[TASK ITEM]
All of the data below must be repeated exactly.

[GIVEN ENTRIES]
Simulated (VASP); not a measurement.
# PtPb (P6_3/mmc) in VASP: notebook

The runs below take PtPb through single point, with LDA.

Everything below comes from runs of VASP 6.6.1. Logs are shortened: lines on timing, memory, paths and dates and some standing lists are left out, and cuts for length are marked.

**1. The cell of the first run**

[TASK ANSWER]
Simulated (VASP); not a measurement.
# PtPb (P6_3/mmc) in VASP: notebook

The runs below take PtPb through single point, with LDA.

Everything below comes from runs of VASP 6.6.1. Logs are shortened: lines on timing, memory, paths and dates and some standing lists are left out, and cuts for length are marked.

**1. The cell of the first run**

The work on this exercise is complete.